- Listed records:
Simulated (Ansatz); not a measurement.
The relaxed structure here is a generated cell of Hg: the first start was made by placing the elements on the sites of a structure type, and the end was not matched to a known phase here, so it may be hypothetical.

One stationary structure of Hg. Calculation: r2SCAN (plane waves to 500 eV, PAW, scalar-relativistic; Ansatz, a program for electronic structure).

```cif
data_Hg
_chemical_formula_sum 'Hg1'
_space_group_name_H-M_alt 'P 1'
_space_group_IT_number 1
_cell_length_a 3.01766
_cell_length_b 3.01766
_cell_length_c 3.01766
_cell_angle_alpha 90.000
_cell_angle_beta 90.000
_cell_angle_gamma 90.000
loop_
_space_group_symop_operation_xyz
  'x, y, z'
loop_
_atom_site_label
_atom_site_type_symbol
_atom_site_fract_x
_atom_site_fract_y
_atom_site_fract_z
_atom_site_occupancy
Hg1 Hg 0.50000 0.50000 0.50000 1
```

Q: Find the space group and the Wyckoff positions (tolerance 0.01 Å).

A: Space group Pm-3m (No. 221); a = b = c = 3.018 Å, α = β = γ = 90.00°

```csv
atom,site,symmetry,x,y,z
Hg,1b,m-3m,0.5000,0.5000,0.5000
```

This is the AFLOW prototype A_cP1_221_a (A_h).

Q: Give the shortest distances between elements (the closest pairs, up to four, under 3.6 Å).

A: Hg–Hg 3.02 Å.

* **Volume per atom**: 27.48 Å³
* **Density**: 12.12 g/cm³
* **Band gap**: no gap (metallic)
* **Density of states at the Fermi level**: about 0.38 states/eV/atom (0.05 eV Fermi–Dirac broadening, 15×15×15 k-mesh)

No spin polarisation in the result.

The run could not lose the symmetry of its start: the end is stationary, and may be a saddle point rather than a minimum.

- Work order:
Retype only the lines above between the line with "atom**: 27.48 Å³" and the line with "No spin polarisation in the result.", counting those two lines as well, and keep every character as it is.

- Your solution:
* **Volume per atom**: 27.48 Å³
* **Density**: 12.12 g/cm³
* **Band gap**: no gap (metallic)
* **Density of states at the Fermi level**: about 0.38 states/eV/atom (0.05 eV Fermi–Dirac broadening, 15×15×15 k-mesh)

No spin polarisation in the result.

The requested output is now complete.